++++

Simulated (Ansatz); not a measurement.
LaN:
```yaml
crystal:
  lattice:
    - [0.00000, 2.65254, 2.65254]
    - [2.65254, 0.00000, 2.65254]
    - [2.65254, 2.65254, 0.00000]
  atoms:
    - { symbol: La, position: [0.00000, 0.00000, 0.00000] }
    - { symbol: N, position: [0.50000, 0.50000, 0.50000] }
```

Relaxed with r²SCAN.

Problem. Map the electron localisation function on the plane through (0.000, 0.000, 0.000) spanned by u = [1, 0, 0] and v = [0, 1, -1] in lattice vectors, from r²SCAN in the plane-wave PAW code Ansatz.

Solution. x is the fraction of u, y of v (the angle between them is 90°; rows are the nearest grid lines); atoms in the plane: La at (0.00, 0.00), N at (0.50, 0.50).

++++

Starting at the line above that holds "Relaxed with r²SCAN." and ending at the line that holds "Problem. Map the", transcribe each line exactly and include no other lines.

Relaxed with r²SCAN.

Problem. Map the electron localisation function on the plane through (0.000, 0.000, 0.000) spanned by u = [1, 0, 0] and v = [0, 1, -1] in lattice vectors, from r²SCAN in the plane-wave PAW code Ansatz.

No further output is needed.